■ Dataset excerpts ■
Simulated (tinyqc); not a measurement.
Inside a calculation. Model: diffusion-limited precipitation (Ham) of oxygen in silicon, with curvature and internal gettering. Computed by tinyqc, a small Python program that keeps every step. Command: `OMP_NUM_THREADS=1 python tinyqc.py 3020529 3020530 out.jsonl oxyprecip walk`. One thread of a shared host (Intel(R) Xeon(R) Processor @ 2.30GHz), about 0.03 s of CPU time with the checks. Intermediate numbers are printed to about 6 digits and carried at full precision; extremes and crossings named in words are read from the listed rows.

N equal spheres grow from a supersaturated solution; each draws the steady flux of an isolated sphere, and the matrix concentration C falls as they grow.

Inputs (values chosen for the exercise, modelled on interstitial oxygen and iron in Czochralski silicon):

■ Work task ■
Begin with the first line of the data above and, please, print each line exactly until you have printed the line containing "N equal spheres"; print nothing else.

■ Expected answer ■
Simulated (tinyqc); not a measurement.
Inside a calculation. Model: diffusion-limited precipitation (Ham) of oxygen in silicon, with curvature and internal gettering. Computed by tinyqc, a small Python program that keeps every step. Command: `OMP_NUM_THREADS=1 python tinyqc.py 3020529 3020530 out.jsonl oxyprecip walk`. One thread of a shared host (Intel(R) Xeon(R) Processor @ 2.30GHz), about 0.03 s of CPU time with the checks. Intermediate numbers are printed to about 6 digits and carried at full precision; extremes and crossings named in words are read from the listed rows.

N equal spheres grow from a supersaturated solution; each draws the steady flux of an isolated sphere, and the matrix concentration C falls as they grow.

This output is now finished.